**Raw data**
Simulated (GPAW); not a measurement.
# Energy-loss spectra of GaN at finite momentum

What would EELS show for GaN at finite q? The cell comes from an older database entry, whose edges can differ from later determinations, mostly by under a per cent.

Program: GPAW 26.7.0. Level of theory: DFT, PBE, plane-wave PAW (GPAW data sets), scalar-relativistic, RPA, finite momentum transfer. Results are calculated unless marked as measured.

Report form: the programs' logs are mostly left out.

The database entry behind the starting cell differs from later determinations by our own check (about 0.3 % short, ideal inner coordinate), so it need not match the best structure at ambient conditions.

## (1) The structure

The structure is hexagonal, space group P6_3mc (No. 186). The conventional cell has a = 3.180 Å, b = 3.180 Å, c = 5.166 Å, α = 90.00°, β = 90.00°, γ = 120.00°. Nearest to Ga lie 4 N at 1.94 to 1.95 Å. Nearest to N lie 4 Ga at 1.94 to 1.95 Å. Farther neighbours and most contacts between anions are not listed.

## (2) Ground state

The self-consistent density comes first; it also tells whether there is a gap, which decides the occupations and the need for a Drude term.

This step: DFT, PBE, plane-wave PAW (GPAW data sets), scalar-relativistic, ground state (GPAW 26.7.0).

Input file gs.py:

**Brief**
When you answer, output each line of the data exactly as given, from its first line up to and including the one with "## (1) The structure".

**Answer section**
Simulated (GPAW); not a measurement.
# Energy-loss spectra of GaN at finite momentum

What would EELS show for GaN at finite q? The cell comes from an older database entry, whose edges can differ from later determinations, mostly by under a per cent.

Program: GPAW 26.7.0. Level of theory: DFT, PBE, plane-wave PAW (GPAW data sets), scalar-relativistic, RPA, finite momentum transfer. Results are calculated unless marked as measured.

Report form: the programs' logs are mostly left out.

The database entry behind the starting cell differs from later determinations by our own check (about 0.3 % short, ideal inner coordinate), so it need not match the best structure at ambient conditions.

## (1) The structure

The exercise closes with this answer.